**ASSIGNMENT**.
Everything from the top of the data below through the line with "# SnH6K2O6, r2SCAN: a" should be duplicated exactly, and nothing past it.

**ENTRIES SUPPLIED**.
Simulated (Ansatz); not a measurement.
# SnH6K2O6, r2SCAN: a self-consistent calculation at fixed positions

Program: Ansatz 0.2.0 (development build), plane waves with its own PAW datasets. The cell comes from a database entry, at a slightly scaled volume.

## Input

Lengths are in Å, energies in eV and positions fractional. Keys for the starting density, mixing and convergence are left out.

**TASK OUTPUT**.
Simulated (Ansatz); not a measurement.
# SnH6K2O6, r2SCAN: a self-consistent calculation at fixed positions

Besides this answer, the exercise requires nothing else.